☆ ☆ ☆ ☆ ☆

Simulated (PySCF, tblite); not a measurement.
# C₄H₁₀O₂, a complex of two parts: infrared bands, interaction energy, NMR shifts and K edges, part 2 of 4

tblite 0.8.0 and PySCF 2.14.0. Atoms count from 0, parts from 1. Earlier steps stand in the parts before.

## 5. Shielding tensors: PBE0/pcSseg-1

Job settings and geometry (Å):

☆ ☆ ☆ ☆ ☆

Repeat the material word for word from its opening line up to and including the line containing "## 5. Shielding tensors: PBE0/pcSseg-1".

Simulated (PySCF, tblite); not a measurement.
# C₄H₁₀O₂, a complex of two parts: infrared bands, interaction energy, NMR shifts and K edges, part 2 of 4

tblite 0.8.0 and PySCF 2.14.0. Atoms count from 0, parts from 1. Earlier steps stand in the parts before.

## 5. Shielding tensors: PBE0/pcSseg-1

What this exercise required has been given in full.